START Entries supplied

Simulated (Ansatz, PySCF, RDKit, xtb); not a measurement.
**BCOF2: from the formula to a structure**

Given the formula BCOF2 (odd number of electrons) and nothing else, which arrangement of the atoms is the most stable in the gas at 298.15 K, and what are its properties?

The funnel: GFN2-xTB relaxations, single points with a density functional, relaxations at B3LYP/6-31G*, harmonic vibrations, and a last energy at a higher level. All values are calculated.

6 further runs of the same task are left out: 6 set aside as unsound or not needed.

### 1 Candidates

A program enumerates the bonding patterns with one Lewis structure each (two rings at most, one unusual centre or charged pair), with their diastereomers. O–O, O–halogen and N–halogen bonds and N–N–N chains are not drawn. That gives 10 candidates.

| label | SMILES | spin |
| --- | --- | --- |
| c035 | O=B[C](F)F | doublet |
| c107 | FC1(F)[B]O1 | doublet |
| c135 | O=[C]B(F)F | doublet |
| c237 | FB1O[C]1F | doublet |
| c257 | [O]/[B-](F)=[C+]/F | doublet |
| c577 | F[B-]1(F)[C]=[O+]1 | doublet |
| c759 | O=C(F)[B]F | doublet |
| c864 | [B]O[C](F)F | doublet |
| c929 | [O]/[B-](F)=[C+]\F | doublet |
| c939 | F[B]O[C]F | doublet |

END Entries supplied

*Requirement*. Only the lines above starting at the line that holds "O=C(F)[B]F | doublet |" and ending at the line that holds "[O]/[B-](F)=[C+]\F | doublet |" are to be repeated, exactly and in full.

*Response*.
| c759 | O=C(F)[B]F | doublet |
| c864 | [B]O[C](F)F | doublet |
| c929 | [O]/[B-](F)=[C+]\F | doublet |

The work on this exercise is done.